↓

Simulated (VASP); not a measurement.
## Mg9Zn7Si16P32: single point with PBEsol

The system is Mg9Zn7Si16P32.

↑

• [Work order]:
Print the records again in their entirety, character for character.

• [Answer section]:
Simulated (VASP); not a measurement.
## Mg9Zn7Si16P32: single point with PBEsol

The system is Mg9Zn7Si16P32.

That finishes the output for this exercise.